> _RECORDS SUPPLIED_
--- START ---

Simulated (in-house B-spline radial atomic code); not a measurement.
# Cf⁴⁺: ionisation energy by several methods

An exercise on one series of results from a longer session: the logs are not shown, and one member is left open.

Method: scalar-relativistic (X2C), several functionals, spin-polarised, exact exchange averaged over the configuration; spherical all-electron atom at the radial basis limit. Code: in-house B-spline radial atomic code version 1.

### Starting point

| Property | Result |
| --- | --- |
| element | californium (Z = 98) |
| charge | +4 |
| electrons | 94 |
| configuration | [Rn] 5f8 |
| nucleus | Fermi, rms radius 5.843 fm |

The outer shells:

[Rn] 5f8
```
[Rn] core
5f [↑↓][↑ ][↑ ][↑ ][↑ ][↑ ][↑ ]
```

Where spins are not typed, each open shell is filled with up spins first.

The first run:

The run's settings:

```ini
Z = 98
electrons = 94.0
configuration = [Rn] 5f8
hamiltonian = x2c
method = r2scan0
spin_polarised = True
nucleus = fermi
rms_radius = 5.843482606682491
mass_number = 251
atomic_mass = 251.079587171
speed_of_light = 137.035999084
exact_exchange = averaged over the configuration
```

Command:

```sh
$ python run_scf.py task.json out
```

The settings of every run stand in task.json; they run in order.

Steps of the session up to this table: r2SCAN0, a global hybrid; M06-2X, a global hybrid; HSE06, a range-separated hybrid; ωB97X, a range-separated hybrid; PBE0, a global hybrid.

--- END ---

Each entry above must be repeated exactly, with nothing dropped.

Simulated (in-house B-spline radial atomic code); not a measurement.
# Cf⁴⁺: ionisation energy by several methods

An exercise on one series of results from a longer session: the logs are not shown, and one member is left open.

Method: scalar-relativistic (X2C), several functionals, spin-polarised, exact exchange averaged over the configuration; spherical all-electron atom at the radial basis limit. Code: in-house B-spline radial atomic code version 1.

### Starting point

| Property | Result |
| --- | --- |
| element | californium (Z = 98) |
| charge | +4 |
| electrons | 94 |
| configuration | [Rn] 5f8 |
| nucleus | Fermi, rms radius 5.843 fm |

The outer shells:

[Rn] 5f8
```
[Rn] core
5f [↑↓][↑ ][↑ ][↑ ][↑ ][↑ ][↑ ]
```

Where spins are not typed, each open shell is filled with up spins first.

The first run:

The run's settings:

```ini
Z = 98
electrons = 94.0
configuration = [Rn] 5f8
hamiltonian = x2c
method = r2scan0
spin_polarised = True
nucleus = fermi
rms_radius = 5.843482606682491
mass_number = 251
atomic_mass = 251.079587171
speed_of_light = 137.035999084
exact_exchange = averaged over the configuration
```

Command:

```sh
$ python run_scf.py task.json out
```

The settings of every run stand in task.json; they run in order.

Steps of the session up to this table: r2SCAN0, a global hybrid; M06-2X, a global hybrid; HSE06, a range-separated hybrid; ωB97X, a range-separated hybrid; PBE0, a global hybrid.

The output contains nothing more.